_Work task_
Transcribe the data exactly, stopping after the "## (1) The structure" line.

^^^^

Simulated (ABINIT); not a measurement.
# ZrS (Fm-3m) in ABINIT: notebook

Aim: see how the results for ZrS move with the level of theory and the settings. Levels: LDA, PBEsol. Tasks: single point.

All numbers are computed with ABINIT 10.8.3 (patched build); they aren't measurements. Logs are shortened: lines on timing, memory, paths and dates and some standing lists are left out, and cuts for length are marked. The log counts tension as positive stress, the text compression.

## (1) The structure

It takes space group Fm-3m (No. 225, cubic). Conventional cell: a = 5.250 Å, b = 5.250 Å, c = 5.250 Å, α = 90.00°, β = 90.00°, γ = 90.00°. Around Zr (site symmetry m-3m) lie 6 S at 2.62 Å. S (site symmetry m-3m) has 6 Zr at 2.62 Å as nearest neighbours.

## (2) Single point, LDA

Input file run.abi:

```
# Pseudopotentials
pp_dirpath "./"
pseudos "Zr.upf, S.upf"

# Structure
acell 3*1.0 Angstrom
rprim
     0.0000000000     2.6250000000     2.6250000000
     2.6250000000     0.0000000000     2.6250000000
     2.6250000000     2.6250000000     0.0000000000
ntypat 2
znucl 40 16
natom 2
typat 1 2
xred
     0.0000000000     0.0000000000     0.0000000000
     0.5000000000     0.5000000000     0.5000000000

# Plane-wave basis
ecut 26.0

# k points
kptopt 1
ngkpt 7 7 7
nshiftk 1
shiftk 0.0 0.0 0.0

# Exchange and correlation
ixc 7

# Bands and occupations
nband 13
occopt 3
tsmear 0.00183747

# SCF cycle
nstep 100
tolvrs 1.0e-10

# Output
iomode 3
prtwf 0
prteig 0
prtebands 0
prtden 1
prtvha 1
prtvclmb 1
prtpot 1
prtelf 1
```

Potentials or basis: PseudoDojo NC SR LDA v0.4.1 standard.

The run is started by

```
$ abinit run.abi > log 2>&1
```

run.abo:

^^^^

_Written solution_
Simulated (ABINIT); not a measurement.
# ZrS (Fm-3m) in ABINIT: notebook

Aim: see how the results for ZrS move with the level of theory and the settings. Levels: LDA, PBEsol. Tasks: single point.

All numbers are computed with ABINIT 10.8.3 (patched build); they aren't measurements. Logs are shortened: lines on timing, memory, paths and dates and some standing lists are left out, and cuts for length are marked. The log counts tension as positive stress, the text compression.

## (1) The structure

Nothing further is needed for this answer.